───── RECORD SET ─────

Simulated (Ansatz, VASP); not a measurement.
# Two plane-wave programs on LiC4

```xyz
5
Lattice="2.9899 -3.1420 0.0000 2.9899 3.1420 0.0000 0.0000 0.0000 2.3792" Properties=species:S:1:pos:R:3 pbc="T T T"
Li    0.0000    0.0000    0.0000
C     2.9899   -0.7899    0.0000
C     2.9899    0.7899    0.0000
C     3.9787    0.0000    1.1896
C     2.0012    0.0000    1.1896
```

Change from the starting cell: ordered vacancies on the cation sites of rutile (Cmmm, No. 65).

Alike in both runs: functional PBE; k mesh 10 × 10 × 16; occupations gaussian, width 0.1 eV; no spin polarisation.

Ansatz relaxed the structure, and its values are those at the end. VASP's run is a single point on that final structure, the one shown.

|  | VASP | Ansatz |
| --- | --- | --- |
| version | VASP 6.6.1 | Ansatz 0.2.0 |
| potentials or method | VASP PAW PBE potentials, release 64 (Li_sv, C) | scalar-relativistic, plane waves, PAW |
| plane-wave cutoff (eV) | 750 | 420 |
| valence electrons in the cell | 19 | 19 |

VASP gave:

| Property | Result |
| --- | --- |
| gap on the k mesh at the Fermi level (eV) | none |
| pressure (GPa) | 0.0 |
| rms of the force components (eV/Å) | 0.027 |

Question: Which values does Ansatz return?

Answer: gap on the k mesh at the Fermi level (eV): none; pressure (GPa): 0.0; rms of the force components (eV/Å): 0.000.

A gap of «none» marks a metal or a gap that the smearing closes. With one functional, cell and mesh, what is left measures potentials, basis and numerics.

─────

WORK REQUEST: Output, please, only the lines running from the start of the entries through the line that contains "Ansatz 0.2.0 |", including both of those lines.

WRITTEN SOLUTION:
Simulated (Ansatz, VASP); not a measurement.
# Two plane-wave programs on LiC4

```xyz
5
Lattice="2.9899 -3.1420 0.0000 2.9899 3.1420 0.0000 0.0000 0.0000 2.3792" Properties=species:S:1:pos:R:3 pbc="T T T"
Li    0.0000    0.0000    0.0000
C     2.9899   -0.7899    0.0000
C     2.9899    0.7899    0.0000
C     3.9787    0.0000    1.1896
C     2.0012    0.0000    1.1896
```

Change from the starting cell: ordered vacancies on the cation sites of rutile (Cmmm, No. 65).

Alike in both runs: functional PBE; k mesh 10 × 10 × 16; occupations gaussian, width 0.1 eV; no spin polarisation.

Ansatz relaxed the structure, and its values are those at the end. VASP's run is a single point on that final structure, the one shown.

|  | VASP | Ansatz |
| --- | --- | --- |
| version | VASP 6.6.1 | Ansatz 0.2.0 |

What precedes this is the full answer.